Work item ::
In the entries below, which lines run from the one containing "The geometry is relaxed with PBEsol." to the one containing "With r2SCAN at"? Copy exactly those lines, ends included, and no others.

Supplied data ::
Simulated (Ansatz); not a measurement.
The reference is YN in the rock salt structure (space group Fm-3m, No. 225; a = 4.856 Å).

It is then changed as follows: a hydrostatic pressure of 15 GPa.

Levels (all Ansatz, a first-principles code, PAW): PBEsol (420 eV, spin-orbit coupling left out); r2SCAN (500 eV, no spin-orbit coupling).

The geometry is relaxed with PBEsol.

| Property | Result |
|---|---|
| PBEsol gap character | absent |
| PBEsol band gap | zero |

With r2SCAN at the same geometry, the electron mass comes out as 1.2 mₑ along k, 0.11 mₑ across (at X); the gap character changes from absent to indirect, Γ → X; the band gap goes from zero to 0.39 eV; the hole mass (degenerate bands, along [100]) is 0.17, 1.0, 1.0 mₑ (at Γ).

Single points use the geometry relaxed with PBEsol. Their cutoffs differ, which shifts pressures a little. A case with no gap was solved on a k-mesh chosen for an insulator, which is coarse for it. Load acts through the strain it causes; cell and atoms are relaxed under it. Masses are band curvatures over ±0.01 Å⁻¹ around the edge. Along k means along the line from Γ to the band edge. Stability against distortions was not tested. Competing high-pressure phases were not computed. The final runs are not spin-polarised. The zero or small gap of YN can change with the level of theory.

Written solution ::
The geometry is relaxed with PBEsol.

| Property | Result |
|---|---|
| PBEsol gap character | absent |
| PBEsol band gap | zero |

With r2SCAN at the same geometry, the electron mass comes out as 1.2 mₑ along k, 0.11 mₑ across (at X); the gap character changes from absent to indirect, Γ → X; the band gap goes from zero to 0.39 eV; the hole mass (degenerate bands, along [100]) is 0.17, 1.0, 1.0 mₑ (at Γ).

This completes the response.